DATA EXTRACT –
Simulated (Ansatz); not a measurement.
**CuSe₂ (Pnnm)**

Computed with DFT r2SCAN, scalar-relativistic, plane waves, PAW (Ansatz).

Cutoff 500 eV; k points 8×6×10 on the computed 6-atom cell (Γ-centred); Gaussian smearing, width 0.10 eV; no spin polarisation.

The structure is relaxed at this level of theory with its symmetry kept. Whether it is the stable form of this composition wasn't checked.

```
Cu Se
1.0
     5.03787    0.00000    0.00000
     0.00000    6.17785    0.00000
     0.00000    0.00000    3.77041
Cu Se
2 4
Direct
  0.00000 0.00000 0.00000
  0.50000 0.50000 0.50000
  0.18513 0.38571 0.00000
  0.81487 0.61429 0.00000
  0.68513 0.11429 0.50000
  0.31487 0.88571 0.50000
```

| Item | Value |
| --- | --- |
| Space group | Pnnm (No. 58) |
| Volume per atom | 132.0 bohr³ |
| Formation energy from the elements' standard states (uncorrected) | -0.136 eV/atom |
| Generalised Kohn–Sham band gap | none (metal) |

ASSIGNED TASK –
Copy out the data above word for word, starting at its first line and ending with the line that contains "Cutoff 500 eV;".

WORKED SOLUTION –
Simulated (Ansatz); not a measurement.
**CuSe₂ (Pnnm)**

Computed with DFT r2SCAN, scalar-relativistic, plane waves, PAW (Ansatz).

Cutoff 500 eV; k points 8×6×10 on the computed 6-atom cell (Γ-centred); Gaussian smearing, width 0.10 eV; no spin polarisation.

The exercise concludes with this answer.